ASSIGNMENT | Copy all of the records word for word.

DATASET EXCERPTS |
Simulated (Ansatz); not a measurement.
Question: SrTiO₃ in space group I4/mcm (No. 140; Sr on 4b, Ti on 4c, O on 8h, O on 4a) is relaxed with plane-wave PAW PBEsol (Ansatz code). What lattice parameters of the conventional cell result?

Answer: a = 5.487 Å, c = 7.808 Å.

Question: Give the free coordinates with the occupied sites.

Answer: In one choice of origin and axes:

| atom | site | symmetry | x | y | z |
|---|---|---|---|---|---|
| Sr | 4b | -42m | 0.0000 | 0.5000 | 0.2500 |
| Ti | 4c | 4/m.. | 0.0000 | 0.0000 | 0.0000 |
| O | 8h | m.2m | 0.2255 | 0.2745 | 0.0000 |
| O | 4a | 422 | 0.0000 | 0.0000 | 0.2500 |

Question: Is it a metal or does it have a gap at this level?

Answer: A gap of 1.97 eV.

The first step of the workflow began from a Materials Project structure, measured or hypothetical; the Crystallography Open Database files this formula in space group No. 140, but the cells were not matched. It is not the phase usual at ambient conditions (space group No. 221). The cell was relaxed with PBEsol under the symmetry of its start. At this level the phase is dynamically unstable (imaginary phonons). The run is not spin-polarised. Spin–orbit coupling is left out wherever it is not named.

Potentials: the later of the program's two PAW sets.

SOLUTION |
Simulated (Ansatz); not a measurement.
Question: SrTiO₃ in space group I4/mcm (No. 140; Sr on 4b, Ti on 4c, O on 8h, O on 4a) is relaxed with plane-wave PAW PBEsol (Ansatz code). What lattice parameters of the conventional cell result?

Answer: a = 5.487 Å, c = 7.808 Å.

Question: Give the free coordinates with the occupied sites.

Answer: In one choice of origin and axes:

| atom | site | symmetry | x | y | z |
|---|---|---|---|---|---|
| Sr | 4b | -42m | 0.0000 | 0.5000 | 0.2500 |
| Ti | 4c | 4/m.. | 0.0000 | 0.0000 | 0.0000 |
| O | 8h | m.2m | 0.2255 | 0.2745 | 0.0000 |
| O | 4a | 422 | 0.0000 | 0.0000 | 0.2500 |

Question: Is it a metal or does it have a gap at this level?

Answer: A gap of 1.97 eV.

The first step of the workflow began from a Materials Project structure, measured or hypothetical; the Crystallography Open Database files this formula in space group No. 140, but the cells were not matched. It is not the phase usual at ambient conditions (space group No. 221). The cell was relaxed with PBEsol under the symmetry of its start. At this level the phase is dynamically unstable (imaginary phonons). The run is not spin-polarised. Spin–orbit coupling is left out wherever it is not named.

Potentials: the later of the program's two PAW sets.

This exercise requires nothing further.